_Requirement_: Give again, exactly as written, each line of the material below starting at the line that contains "System: GeCl2 (model" and ending at the line that contains "is an interpolation.". Both ends count, and no other line does.

_Extracted information_:
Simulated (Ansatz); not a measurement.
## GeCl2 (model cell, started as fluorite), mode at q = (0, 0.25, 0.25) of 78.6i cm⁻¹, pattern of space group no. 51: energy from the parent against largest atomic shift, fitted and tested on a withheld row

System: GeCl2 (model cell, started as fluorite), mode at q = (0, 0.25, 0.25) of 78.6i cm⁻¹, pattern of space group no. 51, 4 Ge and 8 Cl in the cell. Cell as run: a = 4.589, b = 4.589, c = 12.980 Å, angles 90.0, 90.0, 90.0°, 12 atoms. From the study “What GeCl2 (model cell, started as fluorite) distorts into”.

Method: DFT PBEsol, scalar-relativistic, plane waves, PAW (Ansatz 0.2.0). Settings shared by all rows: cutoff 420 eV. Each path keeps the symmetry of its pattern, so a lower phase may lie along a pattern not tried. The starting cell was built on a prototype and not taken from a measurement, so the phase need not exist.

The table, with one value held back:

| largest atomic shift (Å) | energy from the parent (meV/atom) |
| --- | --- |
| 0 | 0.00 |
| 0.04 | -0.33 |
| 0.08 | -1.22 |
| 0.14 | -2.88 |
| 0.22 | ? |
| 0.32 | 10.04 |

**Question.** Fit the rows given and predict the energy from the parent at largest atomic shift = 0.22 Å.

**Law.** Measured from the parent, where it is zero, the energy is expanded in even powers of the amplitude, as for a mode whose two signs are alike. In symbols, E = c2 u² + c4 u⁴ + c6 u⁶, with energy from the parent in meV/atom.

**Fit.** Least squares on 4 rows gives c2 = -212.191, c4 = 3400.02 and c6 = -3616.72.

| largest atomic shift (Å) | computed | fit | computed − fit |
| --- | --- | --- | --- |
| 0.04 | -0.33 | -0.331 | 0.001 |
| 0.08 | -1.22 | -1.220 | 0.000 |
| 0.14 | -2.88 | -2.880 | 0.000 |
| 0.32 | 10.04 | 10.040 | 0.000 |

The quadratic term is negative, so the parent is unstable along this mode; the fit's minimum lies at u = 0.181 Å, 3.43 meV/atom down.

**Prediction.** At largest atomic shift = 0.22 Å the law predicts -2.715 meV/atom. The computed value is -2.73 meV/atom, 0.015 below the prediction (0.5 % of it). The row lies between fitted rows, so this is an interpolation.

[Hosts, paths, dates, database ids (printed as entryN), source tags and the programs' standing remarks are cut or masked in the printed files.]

_Answer box_:
System: GeCl2 (model cell, started as fluorite), mode at q = (0, 0.25, 0.25) of 78.6i cm⁻¹, pattern of space group no. 51, 4 Ge and 8 Cl in the cell. Cell as run: a = 4.589, b = 4.589, c = 12.980 Å, angles 90.0, 90.0, 90.0°, 12 atoms. From the study “What GeCl2 (model cell, started as fluorite) distorts into”.

Method: DFT PBEsol, scalar-relativistic, plane waves, PAW (Ansatz 0.2.0). Settings shared by all rows: cutoff 420 eV. Each path keeps the symmetry of its pattern, so a lower phase may lie along a pattern not tried. The starting cell was built on a prototype and not taken from a measurement, so the phase need not exist.

The table, with one value held back:

| largest atomic shift (Å) | energy from the parent (meV/atom) |
| --- | --- |
| 0 | 0.00 |
| 0.04 | -0.33 |
| 0.08 | -1.22 |
| 0.14 | -2.88 |
| 0.22 | ? |
| 0.32 | 10.04 |

**Question.** Fit the rows given and predict the energy from the parent at largest atomic shift = 0.22 Å.

**Law.** Measured from the parent, where it is zero, the energy is expanded in even powers of the amplitude, as for a mode whose two signs are alike. In symbols, E = c2 u² + c4 u⁴ + c6 u⁶, with energy from the parent in meV/atom.

**Fit.** Least squares on 4 rows gives c2 = -212.191, c4 = 3400.02 and c6 = -3616.72.

| largest atomic shift (Å) | computed | fit | computed − fit |
| --- | --- | --- | --- |
| 0.04 | -0.33 | -0.331 | 0.001 |
| 0.08 | -1.22 | -1.220 | 0.000 |
| 0.14 | -2.88 | -2.880 | 0.000 |
| 0.32 | 10.04 | 10.040 | 0.000 |

The quadratic term is negative, so the parent is unstable along this mode; the fit's minimum lies at u = 0.181 Å, 3.43 meV/atom down.

**Prediction.** At largest atomic shift = 0.22 Å the law predicts -2.715 meV/atom. The computed value is -2.73 meV/atom, 0.015 below the prediction (0.5 % of it). The row lies between fitted rows, so this is an interpolation.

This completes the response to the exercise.